(Work order)
Please reproduce the data below exactly, from the first line through the line containing "### Step 1. The starting structure", and leave every later line out.

(Given records)
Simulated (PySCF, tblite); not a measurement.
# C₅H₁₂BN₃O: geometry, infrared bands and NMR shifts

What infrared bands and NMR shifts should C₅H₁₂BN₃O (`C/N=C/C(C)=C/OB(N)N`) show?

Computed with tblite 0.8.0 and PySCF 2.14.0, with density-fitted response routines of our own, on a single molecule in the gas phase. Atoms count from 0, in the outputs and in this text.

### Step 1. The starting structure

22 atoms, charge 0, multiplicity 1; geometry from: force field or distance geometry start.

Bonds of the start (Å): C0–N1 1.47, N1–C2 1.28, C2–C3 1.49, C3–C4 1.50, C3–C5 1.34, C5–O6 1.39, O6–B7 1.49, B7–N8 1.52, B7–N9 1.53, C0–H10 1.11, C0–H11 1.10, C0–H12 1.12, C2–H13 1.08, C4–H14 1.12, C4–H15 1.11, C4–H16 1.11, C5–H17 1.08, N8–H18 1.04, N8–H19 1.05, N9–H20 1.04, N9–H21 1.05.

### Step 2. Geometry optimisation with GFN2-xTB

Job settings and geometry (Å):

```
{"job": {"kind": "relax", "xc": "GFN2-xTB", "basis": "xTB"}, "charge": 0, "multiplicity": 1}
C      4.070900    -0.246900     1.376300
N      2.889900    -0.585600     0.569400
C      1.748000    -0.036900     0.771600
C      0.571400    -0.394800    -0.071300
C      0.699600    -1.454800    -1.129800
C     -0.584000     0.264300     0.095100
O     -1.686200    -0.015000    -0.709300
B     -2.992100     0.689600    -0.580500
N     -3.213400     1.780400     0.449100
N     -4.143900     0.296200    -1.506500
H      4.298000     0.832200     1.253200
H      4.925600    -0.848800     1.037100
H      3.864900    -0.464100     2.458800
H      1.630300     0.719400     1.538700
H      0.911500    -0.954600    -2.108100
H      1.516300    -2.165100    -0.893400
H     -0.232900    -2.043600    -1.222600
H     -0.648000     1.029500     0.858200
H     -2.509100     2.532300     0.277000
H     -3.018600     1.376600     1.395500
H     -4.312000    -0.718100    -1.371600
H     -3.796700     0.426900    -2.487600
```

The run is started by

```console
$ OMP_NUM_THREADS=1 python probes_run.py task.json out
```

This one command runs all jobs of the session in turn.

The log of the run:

(Exercise solution)
Simulated (PySCF, tblite); not a measurement.
# C₅H₁₂BN₃O: geometry, infrared bands and NMR shifts

What infrared bands and NMR shifts should C₅H₁₂BN₃O (`C/N=C/C(C)=C/OB(N)N`) show?

Computed with tblite 0.8.0 and PySCF 2.14.0, with density-fitted response routines of our own, on a single molecule in the gas phase. Atoms count from 0, in the outputs and in this text.

### Step 1. The starting structure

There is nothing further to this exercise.